━━━━━━━━━━━━━━━━

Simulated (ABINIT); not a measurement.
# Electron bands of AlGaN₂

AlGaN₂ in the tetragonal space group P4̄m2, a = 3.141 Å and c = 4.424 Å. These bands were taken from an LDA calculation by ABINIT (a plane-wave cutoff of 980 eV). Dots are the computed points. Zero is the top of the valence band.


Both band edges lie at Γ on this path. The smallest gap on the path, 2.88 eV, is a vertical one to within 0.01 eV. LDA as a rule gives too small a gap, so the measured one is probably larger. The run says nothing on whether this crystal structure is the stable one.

━━━━━━━━━━━━━━━━

#### Required action:
Where the data above reaches the line holding "# Electron bands of AlGaN₂", begin printing, and stop after the line holding "AlGaN₂ in the". Each line must be reproduced exactly, with nothing else added.

#### Task output:
# Electron bands of AlGaN₂

AlGaN₂ in the tetragonal space group P4̄m2, a = 3.141 Å and c = 4.424 Å. These bands were taken from an LDA calculation by ABINIT (a plane-wave cutoff of 980 eV). Dots are the computed points. Zero is the top of the valence band.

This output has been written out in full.